**Listed records:**
________________________________________

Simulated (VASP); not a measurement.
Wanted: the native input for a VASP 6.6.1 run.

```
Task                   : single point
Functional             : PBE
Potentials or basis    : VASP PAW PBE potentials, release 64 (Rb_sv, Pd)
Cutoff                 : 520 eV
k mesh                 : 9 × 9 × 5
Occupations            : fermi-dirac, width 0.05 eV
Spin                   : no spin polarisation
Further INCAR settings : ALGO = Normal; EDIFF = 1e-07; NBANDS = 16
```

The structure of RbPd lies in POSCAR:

________________________________________

**Assigned task:**
Repeat, word for word, all of the data shown above.

**Exercise solution:**
Simulated (VASP); not a measurement.
Wanted: the native input for a VASP 6.6.1 run.

```
Task                   : single point
Functional             : PBE
Potentials or basis    : VASP PAW PBE potentials, release 64 (Rb_sv, Pd)
Cutoff                 : 520 eV
k mesh                 : 9 × 9 × 5
Occupations            : fermi-dirac, width 0.05 eV
Spin                   : no spin polarisation
Further INCAR settings : ALGO = Normal; EDIFF = 1e-07; NBANDS = 16
```

The structure of RbPd lies in POSCAR:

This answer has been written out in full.